Requirement: Once you have located the line containing "Main program and" in the material below, return it exactly along with each line after it through the line containing "Without spin–orbit coupling".

((
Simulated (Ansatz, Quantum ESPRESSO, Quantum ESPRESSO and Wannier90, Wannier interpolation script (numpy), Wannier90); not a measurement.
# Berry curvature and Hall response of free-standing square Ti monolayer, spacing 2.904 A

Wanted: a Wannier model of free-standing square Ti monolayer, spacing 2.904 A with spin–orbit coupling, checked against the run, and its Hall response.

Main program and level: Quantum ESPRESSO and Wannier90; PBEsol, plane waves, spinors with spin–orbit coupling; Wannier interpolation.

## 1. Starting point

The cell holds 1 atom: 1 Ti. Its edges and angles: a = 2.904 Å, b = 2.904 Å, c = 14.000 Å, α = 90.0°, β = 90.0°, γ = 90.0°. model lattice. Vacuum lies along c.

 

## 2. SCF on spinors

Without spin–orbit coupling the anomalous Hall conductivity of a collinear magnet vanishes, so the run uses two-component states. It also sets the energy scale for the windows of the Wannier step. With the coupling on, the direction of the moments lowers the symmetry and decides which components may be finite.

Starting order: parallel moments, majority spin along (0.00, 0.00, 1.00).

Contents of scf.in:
))

Response box:
Main program and level: Quantum ESPRESSO and Wannier90; PBEsol, plane waves, spinors with spin–orbit coupling; Wannier interpolation.

## 1. Starting point

The cell holds 1 atom: 1 Ti. Its edges and angles: a = 2.904 Å, b = 2.904 Å, c = 14.000 Å, α = 90.0°, β = 90.0°, γ = 90.0°. model lattice. Vacuum lies along c.

 

## 2. SCF on spinors

Without spin–orbit coupling the anomalous Hall conductivity of a collinear magnet vanishes, so the run uses two-component states. It also sets the energy scale for the windows of the Wannier step. With the coupling on, the direction of the moments lowers the symmetry and decides which components may be finite.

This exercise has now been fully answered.